Assigned task: Only the lines below, from the one with "Program: Ansatz 0.2.0" through the one with "- Energy extrapolated", are to be written out, exactly.

Extracted material:
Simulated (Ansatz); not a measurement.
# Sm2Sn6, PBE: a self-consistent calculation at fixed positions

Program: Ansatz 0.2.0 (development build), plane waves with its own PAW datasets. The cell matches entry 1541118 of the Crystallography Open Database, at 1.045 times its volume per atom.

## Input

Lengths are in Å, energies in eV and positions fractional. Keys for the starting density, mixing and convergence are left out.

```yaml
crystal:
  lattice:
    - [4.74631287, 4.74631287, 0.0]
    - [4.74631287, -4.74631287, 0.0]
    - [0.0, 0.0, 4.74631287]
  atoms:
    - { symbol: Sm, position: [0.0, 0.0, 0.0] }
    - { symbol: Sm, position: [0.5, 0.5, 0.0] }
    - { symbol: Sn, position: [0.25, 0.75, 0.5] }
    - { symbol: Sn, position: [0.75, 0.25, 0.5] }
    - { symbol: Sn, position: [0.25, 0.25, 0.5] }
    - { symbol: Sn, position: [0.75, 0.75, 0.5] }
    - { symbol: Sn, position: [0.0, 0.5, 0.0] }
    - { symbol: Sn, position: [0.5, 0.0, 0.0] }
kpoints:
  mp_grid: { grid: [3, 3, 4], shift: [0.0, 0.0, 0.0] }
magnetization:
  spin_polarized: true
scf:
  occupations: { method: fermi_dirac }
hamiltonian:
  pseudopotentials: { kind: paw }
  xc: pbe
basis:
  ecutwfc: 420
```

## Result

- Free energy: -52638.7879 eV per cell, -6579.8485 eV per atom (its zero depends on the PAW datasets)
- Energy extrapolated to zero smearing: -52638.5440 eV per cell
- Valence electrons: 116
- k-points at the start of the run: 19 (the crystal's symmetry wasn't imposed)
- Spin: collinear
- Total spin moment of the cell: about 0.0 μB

Exercise response:
Program: Ansatz 0.2.0 (development build), plane waves with its own PAW datasets. The cell matches entry 1541118 of the Crystallography Open Database, at 1.045 times its volume per atom.

## Input

Lengths are in Å, energies in eV and positions fractional. Keys for the starting density, mixing and convergence are left out.

```yaml
crystal:
  lattice:
    - [4.74631287, 4.74631287, 0.0]
    - [4.74631287, -4.74631287, 0.0]
    - [0.0, 0.0, 4.74631287]
  atoms:
    - { symbol: Sm, position: [0.0, 0.0, 0.0] }
    - { symbol: Sm, position: [0.5, 0.5, 0.0] }
    - { symbol: Sn, position: [0.25, 0.75, 0.5] }
    - { symbol: Sn, position: [0.75, 0.25, 0.5] }
    - { symbol: Sn, position: [0.25, 0.25, 0.5] }
    - { symbol: Sn, position: [0.75, 0.75, 0.5] }
    - { symbol: Sn, position: [0.0, 0.5, 0.0] }
    - { symbol: Sn, position: [0.5, 0.0, 0.0] }
kpoints:
  mp_grid: { grid: [3, 3, 4], shift: [0.0, 0.0, 0.0] }
magnetization:
  spin_polarized: true
scf:
  occupations: { method: fermi_dirac }
hamiltonian:
  pseudopotentials: { kind: paw }
  xc: pbe
basis:
  ecutwfc: 420
```

## Result

- Free energy: -52638.7879 eV per cell, -6579.8485 eV per atom (its zero depends on the PAW datasets)
- Energy extrapolated to zero smearing: -52638.5440 eV per cell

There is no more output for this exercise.